* _Work task_
Repeat, please, only the lines from the top of the data down to the line with "Base system: WSi2"; include both of those lines.

* _Study material_
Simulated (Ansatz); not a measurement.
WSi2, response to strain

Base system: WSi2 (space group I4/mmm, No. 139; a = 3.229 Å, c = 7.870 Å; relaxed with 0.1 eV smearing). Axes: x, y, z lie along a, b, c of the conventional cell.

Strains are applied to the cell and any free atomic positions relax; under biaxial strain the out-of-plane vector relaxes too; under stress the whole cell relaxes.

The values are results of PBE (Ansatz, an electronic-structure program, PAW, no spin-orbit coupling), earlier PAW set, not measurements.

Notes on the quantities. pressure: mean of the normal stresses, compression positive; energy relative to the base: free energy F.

* _Written reply_
Simulated (Ansatz); not a measurement.
WSi2, response to strain

Base system: WSi2 (space group I4/mmm, No. 139; a = 3.229 Å, c = 7.870 Å; relaxed with 0.1 eV smearing). Axes: x, y, z lie along a, b, c of the conventional cell.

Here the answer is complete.